Material supplied –
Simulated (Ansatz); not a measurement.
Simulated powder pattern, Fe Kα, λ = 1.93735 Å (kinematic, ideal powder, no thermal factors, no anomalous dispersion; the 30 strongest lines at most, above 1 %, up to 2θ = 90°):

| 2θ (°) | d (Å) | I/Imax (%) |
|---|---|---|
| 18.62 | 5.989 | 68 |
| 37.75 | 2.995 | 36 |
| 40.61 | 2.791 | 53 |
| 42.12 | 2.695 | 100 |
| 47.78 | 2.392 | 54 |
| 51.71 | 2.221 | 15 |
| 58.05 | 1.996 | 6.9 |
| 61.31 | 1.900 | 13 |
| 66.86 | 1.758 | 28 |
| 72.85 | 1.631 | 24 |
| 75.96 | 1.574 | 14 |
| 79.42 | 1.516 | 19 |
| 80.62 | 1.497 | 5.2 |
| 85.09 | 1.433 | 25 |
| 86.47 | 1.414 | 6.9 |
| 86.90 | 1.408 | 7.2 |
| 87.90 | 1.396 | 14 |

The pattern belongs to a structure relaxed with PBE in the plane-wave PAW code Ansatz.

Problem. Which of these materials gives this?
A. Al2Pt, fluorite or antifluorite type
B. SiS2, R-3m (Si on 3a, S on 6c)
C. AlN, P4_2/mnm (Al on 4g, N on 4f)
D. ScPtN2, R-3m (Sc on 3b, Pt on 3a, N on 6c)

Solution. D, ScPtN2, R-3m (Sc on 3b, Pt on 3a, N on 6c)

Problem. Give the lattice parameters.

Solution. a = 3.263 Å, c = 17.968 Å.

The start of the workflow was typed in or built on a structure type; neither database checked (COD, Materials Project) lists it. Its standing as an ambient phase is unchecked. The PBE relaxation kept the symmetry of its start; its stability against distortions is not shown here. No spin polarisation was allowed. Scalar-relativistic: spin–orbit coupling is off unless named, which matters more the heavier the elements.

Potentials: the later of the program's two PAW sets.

Activity – All lines from the opening of the listing above through the line that contains "C. AlN, P4_2/mnm (Al on 4g, N on 4f)" should be given again exactly, and nothing more.

Answer section –
Simulated (Ansatz); not a measurement.
Simulated powder pattern, Fe Kα, λ = 1.93735 Å (kinematic, ideal powder, no thermal factors, no anomalous dispersion; the 30 strongest lines at most, above 1 %, up to 2θ = 90°):

| 2θ (°) | d (Å) | I/Imax (%) |
|---|---|---|
| 18.62 | 5.989 | 68 |
| 37.75 | 2.995 | 36 |
| 40.61 | 2.791 | 53 |
| 42.12 | 2.695 | 100 |
| 47.78 | 2.392 | 54 |
| 51.71 | 2.221 | 15 |
| 58.05 | 1.996 | 6.9 |
| 61.31 | 1.900 | 13 |
| 66.86 | 1.758 | 28 |
| 72.85 | 1.631 | 24 |
| 75.96 | 1.574 | 14 |
| 79.42 | 1.516 | 19 |
| 80.62 | 1.497 | 5.2 |
| 85.09 | 1.433 | 25 |
| 86.47 | 1.414 | 6.9 |
| 86.90 | 1.408 | 7.2 |
| 87.90 | 1.396 | 14 |

The pattern belongs to a structure relaxed with PBE in the plane-wave PAW code Ansatz.

Problem. Which of these materials gives this?
A. Al2Pt, fluorite or antifluorite type
B. SiS2, R-3m (Si on 3a, S on 6c)
C. AlN, P4_2/mnm (Al on 4g, N on 4f)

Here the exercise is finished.